Action item:
Write out all the data again, exactly.

Dataset extract:

═══

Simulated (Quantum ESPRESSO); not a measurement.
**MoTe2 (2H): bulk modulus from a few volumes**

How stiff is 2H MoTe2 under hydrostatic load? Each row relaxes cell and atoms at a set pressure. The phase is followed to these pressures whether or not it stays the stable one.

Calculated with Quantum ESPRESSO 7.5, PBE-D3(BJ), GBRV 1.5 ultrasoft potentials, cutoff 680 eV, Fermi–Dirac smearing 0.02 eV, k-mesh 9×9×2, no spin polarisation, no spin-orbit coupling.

═══

Written solution:
Simulated (Quantum ESPRESSO); not a measurement.
**MoTe2 (2H): bulk modulus from a few volumes**

How stiff is 2H MoTe2 under hydrostatic load? Each row relaxes cell and atoms at a set pressure. The phase is followed to these pressures whether or not it stays the stable one.

Calculated with Quantum ESPRESSO 7.5, PBE-D3(BJ), GBRV 1.5 ultrasoft potentials, cutoff 680 eV, Fermi–Dirac smearing 0.02 eV, k-mesh 9×9×2, no spin polarisation, no spin-orbit coupling.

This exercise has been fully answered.